%%

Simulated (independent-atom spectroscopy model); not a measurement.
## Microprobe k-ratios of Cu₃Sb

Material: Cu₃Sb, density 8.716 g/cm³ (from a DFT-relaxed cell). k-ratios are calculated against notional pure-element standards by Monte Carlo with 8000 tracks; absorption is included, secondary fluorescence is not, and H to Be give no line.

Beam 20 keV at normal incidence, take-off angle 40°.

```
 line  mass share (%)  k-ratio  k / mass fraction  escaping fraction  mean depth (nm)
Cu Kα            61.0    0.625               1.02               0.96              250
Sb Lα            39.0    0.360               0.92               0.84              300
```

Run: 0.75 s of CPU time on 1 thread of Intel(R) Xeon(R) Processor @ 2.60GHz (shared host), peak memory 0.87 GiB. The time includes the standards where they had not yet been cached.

%%

* **ASSIGNMENT**:
All lines from the beginning of the material above through the one with "## Microprobe k-ratios of Cu₃Sb" need to be returned exactly; please return those and only those.

* **ANSWER SPACE**:
Simulated (independent-atom spectroscopy model); not a measurement.
## Microprobe k-ratios of Cu₃Sb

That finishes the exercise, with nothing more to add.